*Exercise*
A faithful copy of the whole listing is required.

*Entries supplied*
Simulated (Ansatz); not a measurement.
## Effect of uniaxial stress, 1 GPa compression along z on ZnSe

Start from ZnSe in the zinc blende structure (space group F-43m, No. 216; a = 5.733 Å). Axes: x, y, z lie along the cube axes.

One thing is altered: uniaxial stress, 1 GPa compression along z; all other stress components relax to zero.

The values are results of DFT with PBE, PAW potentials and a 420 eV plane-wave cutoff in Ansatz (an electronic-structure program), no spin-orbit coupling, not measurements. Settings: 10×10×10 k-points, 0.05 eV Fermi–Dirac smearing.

*Written reply*
Simulated (Ansatz); not a measurement.
## Effect of uniaxial stress, 1 GPa compression along z on ZnSe

Start from ZnSe in the zinc blende structure (space group F-43m, No. 216; a = 5.733 Å). Axes: x, y, z lie along the cube axes.

One thing is altered: uniaxial stress, 1 GPa compression along z; all other stress components relax to zero.

The values are results of DFT with PBE, PAW potentials and a 420 eV plane-wave cutoff in Ansatz (an electronic-structure program), no spin-orbit coupling, not measurements. Settings: 10×10×10 k-points, 0.05 eV Fermi–Dirac smearing.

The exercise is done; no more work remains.